Work order: Every line of the data must be set down exactly as shown.

Provided material:
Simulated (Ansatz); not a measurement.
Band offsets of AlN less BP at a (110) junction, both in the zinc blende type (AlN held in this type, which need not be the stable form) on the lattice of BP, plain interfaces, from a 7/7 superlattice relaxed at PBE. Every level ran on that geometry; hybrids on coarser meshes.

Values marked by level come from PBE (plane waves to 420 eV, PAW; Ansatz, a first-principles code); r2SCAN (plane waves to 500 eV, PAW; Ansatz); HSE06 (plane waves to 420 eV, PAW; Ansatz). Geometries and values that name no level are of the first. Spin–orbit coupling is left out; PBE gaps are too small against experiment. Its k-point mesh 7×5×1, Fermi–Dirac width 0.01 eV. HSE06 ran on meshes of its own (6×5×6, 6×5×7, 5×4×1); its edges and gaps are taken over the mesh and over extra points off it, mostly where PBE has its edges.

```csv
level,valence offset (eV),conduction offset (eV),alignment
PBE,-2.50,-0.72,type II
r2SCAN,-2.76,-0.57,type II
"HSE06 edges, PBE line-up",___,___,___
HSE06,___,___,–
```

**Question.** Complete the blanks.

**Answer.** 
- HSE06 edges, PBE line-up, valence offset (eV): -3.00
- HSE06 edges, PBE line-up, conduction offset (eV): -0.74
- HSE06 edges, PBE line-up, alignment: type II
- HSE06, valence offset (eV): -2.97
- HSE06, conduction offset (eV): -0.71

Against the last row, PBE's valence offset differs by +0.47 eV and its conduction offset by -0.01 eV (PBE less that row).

Response:
Simulated (Ansatz); not a measurement.
Band offsets of AlN less BP at a (110) junction, both in the zinc blende type (AlN held in this type, which need not be the stable form) on the lattice of BP, plain interfaces, from a 7/7 superlattice relaxed at PBE. Every level ran on that geometry; hybrids on coarser meshes.

Values marked by level come from PBE (plane waves to 420 eV, PAW; Ansatz, a first-principles code); r2SCAN (plane waves to 500 eV, PAW; Ansatz); HSE06 (plane waves to 420 eV, PAW; Ansatz). Geometries and values that name no level are of the first. Spin–orbit coupling is left out; PBE gaps are too small against experiment. Its k-point mesh 7×5×1, Fermi–Dirac width 0.01 eV. HSE06 ran on meshes of its own (6×5×6, 6×5×7, 5×4×1); its edges and gaps are taken over the mesh and over extra points off it, mostly where PBE has its edges.

```csv
level,valence offset (eV),conduction offset (eV),alignment
PBE,-2.50,-0.72,type II
r2SCAN,-2.76,-0.57,type II
"HSE06 edges, PBE line-up",___,___,___
HSE06,___,___,–
```

**Question.** Complete the blanks.

**Answer.** 
- HSE06 edges, PBE line-up, valence offset (eV): -3.00
- HSE06 edges, PBE line-up, conduction offset (eV): -0.74
- HSE06 edges, PBE line-up, alignment: type II
- HSE06, valence offset (eV): -2.97
- HSE06, conduction offset (eV): -0.71

Against the last row, PBE's valence offset differs by +0.47 eV and its conduction offset by -0.01 eV (PBE less that row).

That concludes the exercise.